_LISTED RECORDS_.
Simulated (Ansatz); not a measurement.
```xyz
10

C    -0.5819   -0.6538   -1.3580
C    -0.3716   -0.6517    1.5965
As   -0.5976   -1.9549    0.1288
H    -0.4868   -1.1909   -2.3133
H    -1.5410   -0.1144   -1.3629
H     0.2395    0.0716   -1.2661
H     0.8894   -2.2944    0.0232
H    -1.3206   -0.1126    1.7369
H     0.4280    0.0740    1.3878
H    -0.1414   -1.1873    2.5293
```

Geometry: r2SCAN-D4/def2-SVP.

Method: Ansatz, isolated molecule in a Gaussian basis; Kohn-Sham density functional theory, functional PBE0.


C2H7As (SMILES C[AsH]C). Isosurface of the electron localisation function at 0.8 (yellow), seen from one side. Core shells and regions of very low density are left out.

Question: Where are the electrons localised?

_WORK TASK_.
Please copy the lines in the records above between the one holding "Method: Ansatz, isolated" and the one holding "C2H7As (SMILES C[AsH]C).", inclusive, exactly and with no other line.

_ANSWER SPACE_.
Method: Ansatz, isolated molecule in a Gaussian basis; Kohn-Sham density functional theory, functional PBE0.


C2H7As (SMILES C[AsH]C). Isosurface of the electron localisation function at 0.8 (yellow), seen from one side. Core shells and regions of very low density are left out.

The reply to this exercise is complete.